BEGIN Material supplied
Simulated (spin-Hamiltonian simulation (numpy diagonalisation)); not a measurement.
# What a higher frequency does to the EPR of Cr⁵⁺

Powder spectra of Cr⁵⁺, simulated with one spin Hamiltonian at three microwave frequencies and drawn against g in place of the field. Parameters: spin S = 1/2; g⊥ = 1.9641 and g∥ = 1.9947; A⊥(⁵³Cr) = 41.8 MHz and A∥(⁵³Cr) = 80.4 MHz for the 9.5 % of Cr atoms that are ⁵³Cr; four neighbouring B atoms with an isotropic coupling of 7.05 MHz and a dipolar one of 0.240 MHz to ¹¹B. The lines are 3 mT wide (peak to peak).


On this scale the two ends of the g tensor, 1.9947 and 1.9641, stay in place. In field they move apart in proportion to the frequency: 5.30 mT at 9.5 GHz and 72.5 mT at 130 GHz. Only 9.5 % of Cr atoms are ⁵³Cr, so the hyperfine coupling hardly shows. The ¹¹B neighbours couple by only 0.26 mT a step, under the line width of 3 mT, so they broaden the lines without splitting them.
END Material supplied

Exercise: All lines above from the one holding "# What a higher" to the one holding "Powder spectra of", inclusive, are to be copied exactly; no other line is wanted.

Written reply:
# What a higher frequency does to the EPR of Cr⁵⁺

Powder spectra of Cr⁵⁺, simulated with one spin Hamiltonian at three microwave frequencies and drawn against g in place of the field. Parameters: spin S = 1/2; g⊥ = 1.9641 and g∥ = 1.9947; A⊥(⁵³Cr) = 41.8 MHz and A∥(⁵³Cr) = 80.4 MHz for the 9.5 % of Cr atoms that are ⁵³Cr; four neighbouring B atoms with an isotropic coupling of 7.05 MHz and a dipolar one of 0.240 MHz to ¹¹B. The lines are 3 mT wide (peak to peak).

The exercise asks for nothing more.